* Work order:
What you give back should match the listing word for word.

---- Extracted entries

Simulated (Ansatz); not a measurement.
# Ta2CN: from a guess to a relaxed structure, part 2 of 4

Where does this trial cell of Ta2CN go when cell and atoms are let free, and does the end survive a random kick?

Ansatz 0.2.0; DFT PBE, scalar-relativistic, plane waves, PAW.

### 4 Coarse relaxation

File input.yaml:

--------

* Your solution:
Simulated (Ansatz); not a measurement.
# Ta2CN: from a guess to a relaxed structure, part 2 of 4

Where does this trial cell of Ta2CN go when cell and atoms are let free, and does the end survive a random kick?

Ansatz 0.2.0; DFT PBE, scalar-relativistic, plane waves, PAW.

### 4 Coarse relaxation

File input.yaml:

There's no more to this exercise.